#### Task item
Return every line below exactly.

== Records provided ==

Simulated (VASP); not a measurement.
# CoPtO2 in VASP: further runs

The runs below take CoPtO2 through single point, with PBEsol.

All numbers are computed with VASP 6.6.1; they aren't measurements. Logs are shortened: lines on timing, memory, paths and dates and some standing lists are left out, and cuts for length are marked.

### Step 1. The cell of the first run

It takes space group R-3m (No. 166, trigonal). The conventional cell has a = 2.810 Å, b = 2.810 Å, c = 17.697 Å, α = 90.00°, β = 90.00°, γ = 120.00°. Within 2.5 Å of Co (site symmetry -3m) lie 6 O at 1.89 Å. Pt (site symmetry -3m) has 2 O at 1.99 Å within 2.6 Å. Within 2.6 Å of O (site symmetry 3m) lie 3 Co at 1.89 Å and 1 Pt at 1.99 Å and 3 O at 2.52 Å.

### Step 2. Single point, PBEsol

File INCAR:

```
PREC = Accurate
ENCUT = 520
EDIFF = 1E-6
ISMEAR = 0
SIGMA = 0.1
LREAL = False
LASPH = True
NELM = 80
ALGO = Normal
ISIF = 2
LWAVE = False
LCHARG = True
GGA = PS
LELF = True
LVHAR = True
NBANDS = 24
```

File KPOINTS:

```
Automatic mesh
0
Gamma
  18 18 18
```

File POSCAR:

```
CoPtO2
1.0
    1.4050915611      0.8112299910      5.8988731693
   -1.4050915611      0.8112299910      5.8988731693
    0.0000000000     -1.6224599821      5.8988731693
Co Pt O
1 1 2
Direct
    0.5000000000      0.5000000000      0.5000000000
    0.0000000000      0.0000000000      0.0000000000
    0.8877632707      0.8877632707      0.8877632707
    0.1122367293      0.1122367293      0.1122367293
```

===

#### Exercise solution
Simulated (VASP); not a measurement.
# CoPtO2 in VASP: further runs

The runs below take CoPtO2 through single point, with PBEsol.

All numbers are computed with VASP 6.6.1; they aren't measurements. Logs are shortened: lines on timing, memory, paths and dates and some standing lists are left out, and cuts for length are marked.

### Step 1. The cell of the first run

It takes space group R-3m (No. 166, trigonal). The conventional cell has a = 2.810 Å, b = 2.810 Å, c = 17.697 Å, α = 90.00°, β = 90.00°, γ = 120.00°. Within 2.5 Å of Co (site symmetry -3m) lie 6 O at 1.89 Å. Pt (site symmetry -3m) has 2 O at 1.99 Å within 2.6 Å. Within 2.6 Å of O (site symmetry 3m) lie 3 Co at 1.89 Å and 1 Pt at 1.99 Å and 3 O at 2.52 Å.

### Step 2. Single point, PBEsol

File INCAR:

```
PREC = Accurate
ENCUT = 520
EDIFF = 1E-6
ISMEAR = 0
SIGMA = 0.1
LREAL = False
LASPH = True
NELM = 80
ALGO = Normal
ISIF = 2
LWAVE = False
LCHARG = True
GGA = PS
LELF = True
LVHAR = True
NBANDS = 24
```

File KPOINTS:

```
Automatic mesh
0
Gamma
  18 18 18
```

File POSCAR:

```
CoPtO2
1.0
    1.4050915611      0.8112299910      5.8988731693
   -1.4050915611      0.8112299910      5.8988731693
    0.0000000000     -1.6224599821      5.8988731693
Co Pt O
1 1 2
Direct
    0.5000000000      0.5000000000      0.5000000000
    0.0000000000      0.0000000000      0.0000000000
    0.8877632707      0.8877632707      0.8877632707
    0.1122367293      0.1122367293      0.1122367293
```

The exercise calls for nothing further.